**SUPPLIED ENTRIES**
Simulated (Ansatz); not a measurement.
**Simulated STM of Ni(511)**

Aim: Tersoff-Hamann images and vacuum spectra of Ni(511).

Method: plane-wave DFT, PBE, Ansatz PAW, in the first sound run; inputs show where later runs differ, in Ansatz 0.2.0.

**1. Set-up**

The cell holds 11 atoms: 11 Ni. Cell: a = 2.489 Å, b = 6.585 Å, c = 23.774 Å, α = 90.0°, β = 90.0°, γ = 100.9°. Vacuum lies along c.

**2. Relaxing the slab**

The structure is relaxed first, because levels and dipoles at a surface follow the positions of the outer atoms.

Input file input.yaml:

**ACTIVITY**
Take the listing from its first line to the line containing "The structure is". Reproduce those lines exactly and nothing else.

**WRITTEN RESPONSE**
Simulated (Ansatz); not a measurement.
**Simulated STM of Ni(511)**

Aim: Tersoff-Hamann images and vacuum spectra of Ni(511).

Method: plane-wave DFT, PBE, Ansatz PAW, in the first sound run; inputs show where later runs differ, in Ansatz 0.2.0.

**1. Set-up**

The cell holds 11 atoms: 11 Ni. Cell: a = 2.489 Å, b = 6.585 Å, c = 23.774 Å, α = 90.0°, β = 90.0°, γ = 100.9°. Vacuum lies along c.

**2. Relaxing the slab**

The structure is relaxed first, because levels and dipoles at a surface follow the positions of the outer atoms.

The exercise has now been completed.